Set down the records that follow exactly and completely.

- [RECORD SET]

*-*-*

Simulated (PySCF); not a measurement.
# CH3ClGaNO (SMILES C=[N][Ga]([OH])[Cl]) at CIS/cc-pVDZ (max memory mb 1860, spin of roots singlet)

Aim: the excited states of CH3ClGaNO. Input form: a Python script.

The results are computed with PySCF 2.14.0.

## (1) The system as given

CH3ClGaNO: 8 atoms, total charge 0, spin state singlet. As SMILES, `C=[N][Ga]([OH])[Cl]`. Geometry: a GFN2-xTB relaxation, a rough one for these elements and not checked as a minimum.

*-*-*

- [EXERCISE RESULT]
Simulated (PySCF); not a measurement.
# CH3ClGaNO (SMILES C=[N][Ga]([OH])[Cl]) at CIS/cc-pVDZ (max memory mb 1860, spin of roots singlet)

Aim: the excited states of CH3ClGaNO. Input form: a Python script.

The results are computed with PySCF 2.14.0.

## (1) The system as given

CH3ClGaNO: 8 atoms, total charge 0, spin state singlet. As SMILES, `C=[N][Ga]([OH])[Cl]`. Geometry: a GFN2-xTB relaxation, a rough one for these elements and not checked as a minimum.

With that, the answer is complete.